• Recorded data
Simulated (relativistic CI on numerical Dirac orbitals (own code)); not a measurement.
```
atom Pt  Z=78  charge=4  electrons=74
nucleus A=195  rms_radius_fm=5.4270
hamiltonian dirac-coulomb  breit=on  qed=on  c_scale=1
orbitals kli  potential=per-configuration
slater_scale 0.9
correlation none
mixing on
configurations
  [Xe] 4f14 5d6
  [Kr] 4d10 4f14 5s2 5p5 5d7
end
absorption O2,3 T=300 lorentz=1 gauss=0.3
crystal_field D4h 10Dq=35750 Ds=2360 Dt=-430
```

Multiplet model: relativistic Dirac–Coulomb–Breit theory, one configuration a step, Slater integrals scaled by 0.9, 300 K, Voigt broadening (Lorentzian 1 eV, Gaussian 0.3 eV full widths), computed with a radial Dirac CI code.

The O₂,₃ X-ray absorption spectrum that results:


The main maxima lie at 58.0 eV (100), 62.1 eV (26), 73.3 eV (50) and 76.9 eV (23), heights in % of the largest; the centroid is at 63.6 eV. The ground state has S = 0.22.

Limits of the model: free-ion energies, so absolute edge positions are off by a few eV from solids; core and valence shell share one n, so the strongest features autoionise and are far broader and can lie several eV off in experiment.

• Exercise
Begin with the first line of the records and finish with the line containing "The O₂,₃ X-ray". Reproduce those lines exactly, both ends included, and nothing else.

• Written reply
Simulated (relativistic CI on numerical Dirac orbitals (own code)); not a measurement.
```
atom Pt  Z=78  charge=4  electrons=74
nucleus A=195  rms_radius_fm=5.4270
hamiltonian dirac-coulomb  breit=on  qed=on  c_scale=1
orbitals kli  potential=per-configuration
slater_scale 0.9
correlation none
mixing on
configurations
  [Xe] 4f14 5d6
  [Kr] 4d10 4f14 5s2 5p5 5d7
end
absorption O2,3 T=300 lorentz=1 gauss=0.3
crystal_field D4h 10Dq=35750 Ds=2360 Dt=-430
```

Multiplet model: relativistic Dirac–Coulomb–Breit theory, one configuration a step, Slater integrals scaled by 0.9, 300 K, Voigt broadening (Lorentzian 1 eV, Gaussian 0.3 eV full widths), computed with a radial Dirac CI code.

The O₂,₃ X-ray absorption spectrum that results:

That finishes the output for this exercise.